DATASET EXCERPTS Block Start

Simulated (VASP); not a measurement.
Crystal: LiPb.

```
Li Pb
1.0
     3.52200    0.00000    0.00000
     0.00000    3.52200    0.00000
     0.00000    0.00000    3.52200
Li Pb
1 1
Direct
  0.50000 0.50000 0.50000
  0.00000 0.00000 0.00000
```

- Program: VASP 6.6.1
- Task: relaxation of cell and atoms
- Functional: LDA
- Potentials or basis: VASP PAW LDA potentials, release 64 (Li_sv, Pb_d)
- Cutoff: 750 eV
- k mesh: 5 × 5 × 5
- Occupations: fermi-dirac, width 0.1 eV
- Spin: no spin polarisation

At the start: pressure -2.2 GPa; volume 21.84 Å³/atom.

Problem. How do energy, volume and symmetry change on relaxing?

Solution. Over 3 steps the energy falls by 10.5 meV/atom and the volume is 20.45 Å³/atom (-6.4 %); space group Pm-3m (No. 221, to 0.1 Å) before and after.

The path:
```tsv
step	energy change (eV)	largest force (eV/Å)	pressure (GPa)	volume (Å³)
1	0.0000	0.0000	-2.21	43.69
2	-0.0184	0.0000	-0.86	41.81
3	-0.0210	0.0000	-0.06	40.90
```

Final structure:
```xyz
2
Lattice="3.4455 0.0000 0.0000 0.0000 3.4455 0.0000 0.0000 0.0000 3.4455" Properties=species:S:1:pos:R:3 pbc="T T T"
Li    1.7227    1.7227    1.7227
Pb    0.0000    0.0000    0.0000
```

DATASET EXCERPTS Block End

WORK INSTRUCTION> The reply should hold only the lines of the listing above starting at the line containing "- Functional: LDA" and ending at the line containing "At the start: pressure", exactly as written.

RESPONSE BOX>
- Functional: LDA
- Potentials or basis: VASP PAW LDA potentials, release 64 (Li_sv, Pb_d)
- Cutoff: 750 eV
- k mesh: 5 × 5 × 5
- Occupations: fermi-dirac, width 0.1 eV
- Spin: no spin polarisation

At the start: pressure -2.2 GPa; volume 21.84 Å³/atom.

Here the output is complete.